Record excerpts>
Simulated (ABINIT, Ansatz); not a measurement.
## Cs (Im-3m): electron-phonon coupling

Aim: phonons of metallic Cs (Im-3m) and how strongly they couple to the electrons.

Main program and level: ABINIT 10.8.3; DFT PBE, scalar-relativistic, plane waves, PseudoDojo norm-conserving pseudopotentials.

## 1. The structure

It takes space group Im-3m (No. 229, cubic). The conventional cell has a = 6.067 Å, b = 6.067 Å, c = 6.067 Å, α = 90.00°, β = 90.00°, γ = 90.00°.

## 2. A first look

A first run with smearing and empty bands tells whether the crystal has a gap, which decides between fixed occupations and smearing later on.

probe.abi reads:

Work request>
With the first line of the records as the start and the line holding "A first run" as the end, please copy exactly those lines and no others.

Task result>
Simulated (ABINIT, Ansatz); not a measurement.
## Cs (Im-3m): electron-phonon coupling

Aim: phonons of metallic Cs (Im-3m) and how strongly they couple to the electrons.

Main program and level: ABINIT 10.8.3; DFT PBE, scalar-relativistic, plane waves, PseudoDojo norm-conserving pseudopotentials.

## 1. The structure

It takes space group Im-3m (No. 229, cubic). The conventional cell has a = 6.067 Å, b = 6.067 Å, c = 6.067 Å, α = 90.00°, β = 90.00°, γ = 90.00°.

## 2. A first look

A first run with smearing and empty bands tells whether the crystal has a gap, which decides between fixed occupations and smearing later on.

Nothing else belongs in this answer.